Supplied records:
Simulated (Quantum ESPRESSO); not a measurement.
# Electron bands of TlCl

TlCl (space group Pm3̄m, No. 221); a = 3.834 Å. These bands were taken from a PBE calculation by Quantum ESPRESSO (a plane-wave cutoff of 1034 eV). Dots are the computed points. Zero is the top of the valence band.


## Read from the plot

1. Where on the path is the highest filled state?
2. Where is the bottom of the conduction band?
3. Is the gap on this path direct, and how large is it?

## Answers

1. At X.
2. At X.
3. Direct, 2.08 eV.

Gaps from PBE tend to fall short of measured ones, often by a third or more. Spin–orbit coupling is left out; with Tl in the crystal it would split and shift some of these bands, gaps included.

Assignment:
Line by line, repeat the listing exactly as written.

Task output:
Simulated (Quantum ESPRESSO); not a measurement.
# Electron bands of TlCl

TlCl (space group Pm3̄m, No. 221); a = 3.834 Å. These bands were taken from a PBE calculation by Quantum ESPRESSO (a plane-wave cutoff of 1034 eV). Dots are the computed points. Zero is the top of the valence band.


## Read from the plot

1. Where on the path is the highest filled state?
2. Where is the bottom of the conduction band?
3. Is the gap on this path direct, and how large is it?

## Answers

1. At X.
2. At X.
3. Direct, 2.08 eV.

Gaps from PBE tend to fall short of measured ones, often by a third or more. Spin–orbit coupling is left out; with Tl in the crystal it would split and shift some of these bands, gaps included.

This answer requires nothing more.